Work item:
Make an exact copy of the entries below.

━━ Record extracts

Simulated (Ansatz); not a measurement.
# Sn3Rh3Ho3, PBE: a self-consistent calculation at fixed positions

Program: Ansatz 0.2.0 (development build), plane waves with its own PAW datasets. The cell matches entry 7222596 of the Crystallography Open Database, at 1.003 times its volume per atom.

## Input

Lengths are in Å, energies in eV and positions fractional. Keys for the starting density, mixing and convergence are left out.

━━━━

Response box:
Simulated (Ansatz); not a measurement.
# Sn3Rh3Ho3, PBE: a self-consistent calculation at fixed positions

Program: Ansatz 0.2.0 (development build), plane waves with its own PAW datasets. The cell matches entry 7222596 of the Crystallography Open Database, at 1.003 times its volume per atom.

## Input

Lengths are in Å, energies in eV and positions fractional. Keys for the starting density, mixing and convergence are left out.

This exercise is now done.